ACTIVITY:
Nothing in the data should be left out, so repeat it all exactly.

RECORD SET:
[Start of section]

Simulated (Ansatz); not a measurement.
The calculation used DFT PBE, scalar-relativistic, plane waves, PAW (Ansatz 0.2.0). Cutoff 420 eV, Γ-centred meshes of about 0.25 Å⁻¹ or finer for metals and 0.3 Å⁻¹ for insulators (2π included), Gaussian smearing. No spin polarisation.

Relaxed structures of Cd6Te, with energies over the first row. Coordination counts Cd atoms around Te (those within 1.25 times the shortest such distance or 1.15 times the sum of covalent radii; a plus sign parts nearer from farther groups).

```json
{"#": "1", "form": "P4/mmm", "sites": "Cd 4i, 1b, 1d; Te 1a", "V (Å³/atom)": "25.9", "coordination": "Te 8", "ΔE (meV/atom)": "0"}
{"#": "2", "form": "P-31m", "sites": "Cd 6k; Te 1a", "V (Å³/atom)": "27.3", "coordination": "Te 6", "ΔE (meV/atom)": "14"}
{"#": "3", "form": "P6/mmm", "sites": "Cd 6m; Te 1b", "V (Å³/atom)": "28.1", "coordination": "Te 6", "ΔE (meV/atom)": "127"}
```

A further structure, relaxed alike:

[End of section]

WRITTEN REPLY:
Simulated (Ansatz); not a measurement.
The calculation used DFT PBE, scalar-relativistic, plane waves, PAW (Ansatz 0.2.0). Cutoff 420 eV, Γ-centred meshes of about 0.25 Å⁻¹ or finer for metals and 0.3 Å⁻¹ for insulators (2π included), Gaussian smearing. No spin polarisation.

Relaxed structures of Cd6Te, with energies over the first row. Coordination counts Cd atoms around Te (those within 1.25 times the shortest such distance or 1.15 times the sum of covalent radii; a plus sign parts nearer from farther groups).

```json
{"#": "1", "form": "P4/mmm", "sites": "Cd 4i, 1b, 1d; Te 1a", "V (Å³/atom)": "25.9", "coordination": "Te 8", "ΔE (meV/atom)": "0"}
{"#": "2", "form": "P-31m", "sites": "Cd 6k; Te 1a", "V (Å³/atom)": "27.3", "coordination": "Te 6", "ΔE (meV/atom)": "14"}
{"#": "3", "form": "P6/mmm", "sites": "Cd 6m; Te 1b", "V (Å³/atom)": "28.1", "coordination": "Te 6", "ΔE (meV/atom)": "127"}
```

A further structure, relaxed alike:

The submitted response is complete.